Recorded data
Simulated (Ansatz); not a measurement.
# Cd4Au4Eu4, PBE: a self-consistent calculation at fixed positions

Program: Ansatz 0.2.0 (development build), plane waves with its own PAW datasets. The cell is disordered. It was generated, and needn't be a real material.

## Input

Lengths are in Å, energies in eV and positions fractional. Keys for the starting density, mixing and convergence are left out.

Required action
Repeat the full set of records exactly.

Solution
Simulated (Ansatz); not a measurement.
# Cd4Au4Eu4, PBE: a self-consistent calculation at fixed positions

Program: Ansatz 0.2.0 (development build), plane waves with its own PAW datasets. The cell is disordered. It was generated, and needn't be a real material.

## Input

Lengths are in Å, energies in eV and positions fractional. Keys for the starting density, mixing and convergence are left out.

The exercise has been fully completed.